● **EXERCISE**
Give back, exactly as written, the lines from the beginning of the listing through the one that contains "The questions are".

── DATA PROVIDED ──
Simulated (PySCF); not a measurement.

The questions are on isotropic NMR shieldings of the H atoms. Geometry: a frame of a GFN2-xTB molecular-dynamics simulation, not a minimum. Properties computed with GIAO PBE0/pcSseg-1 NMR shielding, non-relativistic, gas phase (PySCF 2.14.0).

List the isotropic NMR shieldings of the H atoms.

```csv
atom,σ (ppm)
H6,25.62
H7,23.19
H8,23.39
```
───

● **EXPECTED ANSWER**
Simulated (PySCF); not a measurement.

The questions are on isotropic NMR shieldings of the H atoms. Geometry: a frame of a GFN2-xTB molecular-dynamics simulation, not a minimum. Properties computed with GIAO PBE0/pcSseg-1 NMR shielding, non-relativistic, gas phase (PySCF 2.14.0).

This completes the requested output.